→ WORK INSTRUCTION
Give back an exact copy of the lines in the records below, from the line that has "e15 = e22 = e24" through the line that has "C11 = 387, C12", and nothing besides.

────────────────

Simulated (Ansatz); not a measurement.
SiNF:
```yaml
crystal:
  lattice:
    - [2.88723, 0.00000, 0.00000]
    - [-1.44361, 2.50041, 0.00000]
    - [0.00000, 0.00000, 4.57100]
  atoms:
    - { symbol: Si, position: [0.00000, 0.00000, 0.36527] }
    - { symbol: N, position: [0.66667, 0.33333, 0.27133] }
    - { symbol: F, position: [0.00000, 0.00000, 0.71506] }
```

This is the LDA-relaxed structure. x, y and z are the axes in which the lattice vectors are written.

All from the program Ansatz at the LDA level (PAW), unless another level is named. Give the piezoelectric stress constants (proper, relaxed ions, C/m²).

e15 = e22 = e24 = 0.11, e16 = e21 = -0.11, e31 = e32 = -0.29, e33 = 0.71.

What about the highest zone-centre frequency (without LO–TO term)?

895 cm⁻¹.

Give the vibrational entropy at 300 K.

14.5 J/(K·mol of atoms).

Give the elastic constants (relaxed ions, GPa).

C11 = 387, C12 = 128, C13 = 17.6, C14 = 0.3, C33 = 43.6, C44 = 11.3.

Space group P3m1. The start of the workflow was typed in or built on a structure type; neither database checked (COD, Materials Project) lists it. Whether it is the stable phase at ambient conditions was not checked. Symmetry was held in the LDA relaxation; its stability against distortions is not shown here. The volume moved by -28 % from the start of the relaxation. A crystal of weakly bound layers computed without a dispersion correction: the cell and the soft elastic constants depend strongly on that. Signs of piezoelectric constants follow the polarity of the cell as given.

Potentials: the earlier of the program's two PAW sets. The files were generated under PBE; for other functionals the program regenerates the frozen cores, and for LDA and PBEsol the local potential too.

────────────────

→ SOLUTION
e15 = e22 = e24 = 0.11, e16 = e21 = -0.11, e31 = e32 = -0.29, e33 = 0.71.

What about the highest zone-centre frequency (without LO–TO term)?

895 cm⁻¹.

Give the vibrational entropy at 300 K.

14.5 J/(K·mol of atoms).

Give the elastic constants (relaxed ions, GPa).

C11 = 387, C12 = 128, C13 = 17.6, C14 = 0.3, C33 = 43.6, C44 = 11.3.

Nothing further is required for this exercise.